» RECORDS SHOWN
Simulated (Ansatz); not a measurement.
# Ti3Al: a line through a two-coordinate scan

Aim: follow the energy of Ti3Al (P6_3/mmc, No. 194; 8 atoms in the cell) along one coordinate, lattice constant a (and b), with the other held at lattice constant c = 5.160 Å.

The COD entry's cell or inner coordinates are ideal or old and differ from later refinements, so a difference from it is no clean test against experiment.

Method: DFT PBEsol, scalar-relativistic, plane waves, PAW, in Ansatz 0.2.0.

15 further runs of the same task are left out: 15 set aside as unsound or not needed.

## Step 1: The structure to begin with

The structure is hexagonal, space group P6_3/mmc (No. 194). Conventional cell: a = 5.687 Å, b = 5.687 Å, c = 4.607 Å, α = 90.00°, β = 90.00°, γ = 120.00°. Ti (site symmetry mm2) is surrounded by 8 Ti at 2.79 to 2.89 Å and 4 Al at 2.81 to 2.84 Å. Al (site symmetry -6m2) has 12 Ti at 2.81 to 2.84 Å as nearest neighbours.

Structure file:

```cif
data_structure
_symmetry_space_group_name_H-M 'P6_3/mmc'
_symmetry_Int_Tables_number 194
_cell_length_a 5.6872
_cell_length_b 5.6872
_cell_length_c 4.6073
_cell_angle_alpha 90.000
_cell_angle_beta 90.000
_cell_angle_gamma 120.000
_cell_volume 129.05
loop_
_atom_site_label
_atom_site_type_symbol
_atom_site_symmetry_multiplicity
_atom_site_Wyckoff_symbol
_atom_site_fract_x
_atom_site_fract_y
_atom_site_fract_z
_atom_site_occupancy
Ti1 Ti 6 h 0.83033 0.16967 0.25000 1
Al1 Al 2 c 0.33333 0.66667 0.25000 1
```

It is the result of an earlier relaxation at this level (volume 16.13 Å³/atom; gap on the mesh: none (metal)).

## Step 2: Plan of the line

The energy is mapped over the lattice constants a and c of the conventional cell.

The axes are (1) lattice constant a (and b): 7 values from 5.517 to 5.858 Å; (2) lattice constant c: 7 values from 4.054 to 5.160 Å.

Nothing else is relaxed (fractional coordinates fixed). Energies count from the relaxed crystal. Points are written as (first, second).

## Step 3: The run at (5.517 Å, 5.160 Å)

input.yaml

» REQUIREMENT
Reproduce the lines of the entries above from the one with "It is the result" to the one with "## Step 3: The run at (5.517 Å, 5.160 Å)", both included, exactly and without any other line.

» TASK OUTPUT
It is the result of an earlier relaxation at this level (volume 16.13 Å³/atom; gap on the mesh: none (metal)).

## Step 2: Plan of the line

The energy is mapped over the lattice constants a and c of the conventional cell.

The axes are (1) lattice constant a (and b): 7 values from 5.517 to 5.858 Å; (2) lattice constant c: 7 values from 4.054 to 5.160 Å.

Nothing else is relaxed (fractional coordinates fixed). Energies count from the relaxed crystal. Points are written as (first, second).

## Step 3: The run at (5.517 Å, 5.160 Å)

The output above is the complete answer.